* Supplied records *
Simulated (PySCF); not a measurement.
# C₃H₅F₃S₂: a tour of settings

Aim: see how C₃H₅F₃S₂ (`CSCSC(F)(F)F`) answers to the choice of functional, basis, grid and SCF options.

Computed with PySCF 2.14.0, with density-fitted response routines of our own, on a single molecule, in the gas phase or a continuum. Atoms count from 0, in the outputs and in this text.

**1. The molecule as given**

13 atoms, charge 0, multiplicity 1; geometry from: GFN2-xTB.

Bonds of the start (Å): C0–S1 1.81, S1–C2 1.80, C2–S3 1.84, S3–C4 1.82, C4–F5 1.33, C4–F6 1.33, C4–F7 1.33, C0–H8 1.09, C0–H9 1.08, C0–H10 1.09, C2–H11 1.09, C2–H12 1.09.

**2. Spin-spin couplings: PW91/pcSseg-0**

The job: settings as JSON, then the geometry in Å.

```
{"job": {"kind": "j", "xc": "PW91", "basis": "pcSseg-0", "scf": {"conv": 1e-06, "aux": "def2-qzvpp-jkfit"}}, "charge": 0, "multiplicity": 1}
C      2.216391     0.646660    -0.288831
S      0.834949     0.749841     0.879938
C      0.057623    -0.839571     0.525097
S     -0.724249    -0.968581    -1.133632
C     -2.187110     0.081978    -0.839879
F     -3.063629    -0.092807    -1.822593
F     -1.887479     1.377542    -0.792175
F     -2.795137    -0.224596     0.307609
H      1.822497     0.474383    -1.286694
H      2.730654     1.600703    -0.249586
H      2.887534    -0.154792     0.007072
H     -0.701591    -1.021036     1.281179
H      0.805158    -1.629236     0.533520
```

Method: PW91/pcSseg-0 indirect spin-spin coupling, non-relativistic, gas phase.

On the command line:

* Work request *
Output the entire listing again, word for word.

* Task solution *
Simulated (PySCF); not a measurement.
# C₃H₅F₃S₂: a tour of settings

Aim: see how C₃H₅F₃S₂ (`CSCSC(F)(F)F`) answers to the choice of functional, basis, grid and SCF options.

Computed with PySCF 2.14.0, with density-fitted response routines of our own, on a single molecule, in the gas phase or a continuum. Atoms count from 0, in the outputs and in this text.

**1. The molecule as given**

13 atoms, charge 0, multiplicity 1; geometry from: GFN2-xTB.

Bonds of the start (Å): C0–S1 1.81, S1–C2 1.80, C2–S3 1.84, S3–C4 1.82, C4–F5 1.33, C4–F6 1.33, C4–F7 1.33, C0–H8 1.09, C0–H9 1.08, C0–H10 1.09, C2–H11 1.09, C2–H12 1.09.

**2. Spin-spin couplings: PW91/pcSseg-0**

The job: settings as JSON, then the geometry in Å.

```
{"job": {"kind": "j", "xc": "PW91", "basis": "pcSseg-0", "scf": {"conv": 1e-06, "aux": "def2-qzvpp-jkfit"}}, "charge": 0, "multiplicity": 1}
C      2.216391     0.646660    -0.288831
S      0.834949     0.749841     0.879938
C      0.057623    -0.839571     0.525097
S     -0.724249    -0.968581    -1.133632
C     -2.187110     0.081978    -0.839879
F     -3.063629    -0.092807    -1.822593
F     -1.887479     1.377542    -0.792175
F     -2.795137    -0.224596     0.307609
H      1.822497     0.474383    -1.286694
H      2.730654     1.600703    -0.249586
H      2.887534    -0.154792     0.007072
H     -0.701591    -1.021036     1.281179
H      0.805158    -1.629236     0.533520
```

Method: PW91/pcSseg-0 indirect spin-spin coupling, non-relativistic, gas phase.

On the command line:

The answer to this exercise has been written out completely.